────

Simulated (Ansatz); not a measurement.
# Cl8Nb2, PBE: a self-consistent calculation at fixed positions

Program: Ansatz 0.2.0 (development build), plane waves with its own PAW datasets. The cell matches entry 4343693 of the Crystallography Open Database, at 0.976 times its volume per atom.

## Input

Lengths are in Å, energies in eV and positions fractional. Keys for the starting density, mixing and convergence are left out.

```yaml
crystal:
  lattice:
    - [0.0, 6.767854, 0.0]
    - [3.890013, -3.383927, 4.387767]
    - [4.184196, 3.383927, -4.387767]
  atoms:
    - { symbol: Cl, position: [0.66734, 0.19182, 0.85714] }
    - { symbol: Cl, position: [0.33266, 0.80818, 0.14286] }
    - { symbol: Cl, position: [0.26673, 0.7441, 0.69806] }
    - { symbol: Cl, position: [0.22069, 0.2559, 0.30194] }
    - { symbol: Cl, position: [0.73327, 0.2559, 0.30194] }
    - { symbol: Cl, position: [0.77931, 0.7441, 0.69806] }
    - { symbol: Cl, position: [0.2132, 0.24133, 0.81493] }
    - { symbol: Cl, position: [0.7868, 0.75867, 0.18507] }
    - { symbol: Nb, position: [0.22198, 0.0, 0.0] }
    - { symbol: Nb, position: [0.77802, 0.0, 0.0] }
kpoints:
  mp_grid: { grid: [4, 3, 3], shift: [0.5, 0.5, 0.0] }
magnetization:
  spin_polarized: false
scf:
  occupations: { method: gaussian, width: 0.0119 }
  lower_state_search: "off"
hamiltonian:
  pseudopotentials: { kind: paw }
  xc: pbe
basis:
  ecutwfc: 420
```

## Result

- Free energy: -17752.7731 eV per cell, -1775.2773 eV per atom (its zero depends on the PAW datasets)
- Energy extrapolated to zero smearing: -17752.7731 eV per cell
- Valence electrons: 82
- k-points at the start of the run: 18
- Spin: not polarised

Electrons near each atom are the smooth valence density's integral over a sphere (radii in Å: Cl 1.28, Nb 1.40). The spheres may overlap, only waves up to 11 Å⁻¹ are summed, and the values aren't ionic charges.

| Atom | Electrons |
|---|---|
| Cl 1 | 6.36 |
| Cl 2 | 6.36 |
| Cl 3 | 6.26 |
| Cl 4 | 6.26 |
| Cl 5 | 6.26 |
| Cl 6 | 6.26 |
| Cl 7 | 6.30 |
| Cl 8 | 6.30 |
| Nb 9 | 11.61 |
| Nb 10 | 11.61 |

────

(Exercise): Copy word for word the stretch of entries above from the line that has "- Spin: not polarised" through the line that has "9 | 11.61 |", both ends included, and nothing outside it.

(Worked solution):
- Spin: not polarised

Electrons near each atom are the smooth valence density's integral over a sphere (radii in Å: Cl 1.28, Nb 1.40). The spheres may overlap, only waves up to 11 Å⁻¹ are summed, and the values aren't ionic charges.

| Atom | Electrons |
|---|---|
| Cl 1 | 6.36 |
| Cl 2 | 6.36 |
| Cl 3 | 6.26 |
| Cl 4 | 6.26 |
| Cl 5 | 6.26 |
| Cl 6 | 6.26 |
| Cl 7 | 6.30 |
| Cl 8 | 6.30 |
| Nb 9 | 11.61 |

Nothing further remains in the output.